▶ ACTION ITEM
Output every line of the data exactly as it appears.

▶ INFORMATION GIVEN
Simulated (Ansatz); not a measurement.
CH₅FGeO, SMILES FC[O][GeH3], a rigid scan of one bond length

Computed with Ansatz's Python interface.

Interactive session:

▶ ANSWER BOX
Simulated (Ansatz); not a measurement.
CH₅FGeO, SMILES FC[O][GeH3], a rigid scan of one bond length

Computed with Ansatz's Python interface.

Interactive session:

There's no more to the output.